# [INFORMATION SHOWN]
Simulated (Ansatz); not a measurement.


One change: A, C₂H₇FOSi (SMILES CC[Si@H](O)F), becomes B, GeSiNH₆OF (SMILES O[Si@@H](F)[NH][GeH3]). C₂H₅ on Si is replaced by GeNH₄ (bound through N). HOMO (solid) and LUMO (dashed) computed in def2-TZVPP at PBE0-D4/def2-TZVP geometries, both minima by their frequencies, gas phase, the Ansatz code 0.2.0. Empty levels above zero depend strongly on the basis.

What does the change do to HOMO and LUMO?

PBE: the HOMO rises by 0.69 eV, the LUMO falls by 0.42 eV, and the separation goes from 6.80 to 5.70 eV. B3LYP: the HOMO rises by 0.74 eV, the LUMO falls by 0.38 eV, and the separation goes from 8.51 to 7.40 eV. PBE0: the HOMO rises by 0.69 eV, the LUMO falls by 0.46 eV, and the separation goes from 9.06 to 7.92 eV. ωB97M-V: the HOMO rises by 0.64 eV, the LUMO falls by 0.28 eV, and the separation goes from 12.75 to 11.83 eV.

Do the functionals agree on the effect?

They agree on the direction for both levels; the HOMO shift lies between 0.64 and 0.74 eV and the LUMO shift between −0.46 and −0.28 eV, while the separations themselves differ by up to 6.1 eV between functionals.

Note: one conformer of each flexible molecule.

# [EXERCISE]
Using the data above, extract exactly the lines from the one that holds "PBE: the HOMO" to the one that holds "They agree on", both ends included, and no others.

# [RESPONSE BOX]
PBE: the HOMO rises by 0.69 eV, the LUMO falls by 0.42 eV, and the separation goes from 6.80 to 5.70 eV. B3LYP: the HOMO rises by 0.74 eV, the LUMO falls by 0.38 eV, and the separation goes from 8.51 to 7.40 eV. PBE0: the HOMO rises by 0.69 eV, the LUMO falls by 0.46 eV, and the separation goes from 9.06 to 7.92 eV. ωB97M-V: the HOMO rises by 0.64 eV, the LUMO falls by 0.28 eV, and the separation goes from 12.75 to 11.83 eV.

Do the functionals agree on the effect?

They agree on the direction for both levels; the HOMO shift lies between 0.64 and 0.74 eV and the LUMO shift between −0.46 and −0.28 eV, while the separations themselves differ by up to 6.1 eV between functionals.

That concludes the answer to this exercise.